### Provided information
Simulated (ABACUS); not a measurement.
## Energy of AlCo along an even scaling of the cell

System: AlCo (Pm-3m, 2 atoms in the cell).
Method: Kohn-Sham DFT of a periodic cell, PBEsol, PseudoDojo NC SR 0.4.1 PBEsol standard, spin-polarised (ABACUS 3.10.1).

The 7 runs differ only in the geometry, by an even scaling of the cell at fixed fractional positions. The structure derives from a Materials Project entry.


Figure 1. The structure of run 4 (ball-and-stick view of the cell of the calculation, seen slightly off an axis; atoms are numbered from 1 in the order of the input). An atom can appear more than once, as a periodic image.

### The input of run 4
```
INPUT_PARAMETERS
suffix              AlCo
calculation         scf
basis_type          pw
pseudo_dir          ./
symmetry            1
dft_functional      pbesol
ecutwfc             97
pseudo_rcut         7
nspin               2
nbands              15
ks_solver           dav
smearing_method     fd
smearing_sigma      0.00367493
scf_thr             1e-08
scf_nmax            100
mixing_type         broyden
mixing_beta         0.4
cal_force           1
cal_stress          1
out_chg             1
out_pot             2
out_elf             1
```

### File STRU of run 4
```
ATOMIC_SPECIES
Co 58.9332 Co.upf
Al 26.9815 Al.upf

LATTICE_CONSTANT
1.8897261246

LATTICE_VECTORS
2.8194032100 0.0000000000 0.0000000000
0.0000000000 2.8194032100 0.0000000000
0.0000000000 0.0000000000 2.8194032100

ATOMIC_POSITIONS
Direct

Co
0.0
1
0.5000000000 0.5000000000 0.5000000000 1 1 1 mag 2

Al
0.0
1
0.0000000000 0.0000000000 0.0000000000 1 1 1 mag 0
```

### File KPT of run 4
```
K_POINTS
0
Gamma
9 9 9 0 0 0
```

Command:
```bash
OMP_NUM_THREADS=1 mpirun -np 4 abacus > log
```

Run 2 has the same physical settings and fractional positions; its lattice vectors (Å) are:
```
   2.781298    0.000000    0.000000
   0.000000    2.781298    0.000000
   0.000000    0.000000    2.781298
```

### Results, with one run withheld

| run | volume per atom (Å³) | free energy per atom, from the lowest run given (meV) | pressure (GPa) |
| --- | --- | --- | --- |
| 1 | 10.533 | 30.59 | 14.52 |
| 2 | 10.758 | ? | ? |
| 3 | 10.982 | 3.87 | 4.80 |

### Exercise
All lines above from the one holding "30.59 | 14.52 |" to the one holding "10.758 | ? | ? |", inclusive, are to be copied exactly; no other line is wanted.

### Response
| 1 | 10.533 | 30.59 | 14.52 |
| 2 | 10.758 | ? | ? |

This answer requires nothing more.